__DATA LISTING__.

BEGIN

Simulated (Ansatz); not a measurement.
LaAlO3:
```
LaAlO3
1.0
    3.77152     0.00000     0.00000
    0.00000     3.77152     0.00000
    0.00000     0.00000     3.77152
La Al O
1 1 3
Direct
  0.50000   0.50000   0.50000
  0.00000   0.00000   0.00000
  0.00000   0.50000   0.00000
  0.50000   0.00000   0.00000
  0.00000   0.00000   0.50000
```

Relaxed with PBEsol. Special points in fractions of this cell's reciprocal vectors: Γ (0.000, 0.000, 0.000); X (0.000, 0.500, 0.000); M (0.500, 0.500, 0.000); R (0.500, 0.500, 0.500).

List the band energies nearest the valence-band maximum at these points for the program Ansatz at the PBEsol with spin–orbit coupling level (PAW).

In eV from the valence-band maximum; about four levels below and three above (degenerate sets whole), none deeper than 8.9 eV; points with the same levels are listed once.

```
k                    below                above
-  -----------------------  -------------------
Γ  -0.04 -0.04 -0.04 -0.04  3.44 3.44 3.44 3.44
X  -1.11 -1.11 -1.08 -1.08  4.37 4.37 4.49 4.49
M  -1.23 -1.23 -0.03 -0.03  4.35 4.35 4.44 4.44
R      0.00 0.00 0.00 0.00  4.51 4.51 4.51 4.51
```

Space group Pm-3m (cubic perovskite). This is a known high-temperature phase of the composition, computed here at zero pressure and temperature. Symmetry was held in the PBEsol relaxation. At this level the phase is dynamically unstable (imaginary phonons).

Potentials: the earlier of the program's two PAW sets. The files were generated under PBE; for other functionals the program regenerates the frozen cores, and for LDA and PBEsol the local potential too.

END

__ASSIGNED TASK__.
Return the lines exactly as they stand, please. Start at the top of the material and finish with the line where "Space group Pm-3m" appears.

__EXERCISE RESPONSE__.
Simulated (Ansatz); not a measurement.
LaAlO3:
```
LaAlO3
1.0
    3.77152     0.00000     0.00000
    0.00000     3.77152     0.00000
    0.00000     0.00000     3.77152
La Al O
1 1 3
Direct
  0.50000   0.50000   0.50000
  0.00000   0.00000   0.00000
  0.00000   0.50000   0.00000
  0.50000   0.00000   0.00000
  0.00000   0.00000   0.50000
```

Relaxed with PBEsol. Special points in fractions of this cell's reciprocal vectors: Γ (0.000, 0.000, 0.000); X (0.000, 0.500, 0.000); M (0.500, 0.500, 0.000); R (0.500, 0.500, 0.500).

List the band energies nearest the valence-band maximum at these points for the program Ansatz at the PBEsol with spin–orbit coupling level (PAW).

In eV from the valence-band maximum; about four levels below and three above (degenerate sets whole), none deeper than 8.9 eV; points with the same levels are listed once.

```
k                    below                above
-  -----------------------  -------------------
Γ  -0.04 -0.04 -0.04 -0.04  3.44 3.44 3.44 3.44
X  -1.11 -1.11 -1.08 -1.08  4.37 4.37 4.49 4.49
M  -1.23 -1.23 -0.03 -0.03  4.35 4.35 4.44 4.44
R      0.00 0.00 0.00 0.00  4.51 4.51 4.51 4.51
```

Space group Pm-3m (cubic perovskite). This is a known high-temperature phase of the composition, computed here at zero pressure and temperature. Symmetry was held in the PBEsol relaxation. At this level the phase is dynamically unstable (imaginary phonons).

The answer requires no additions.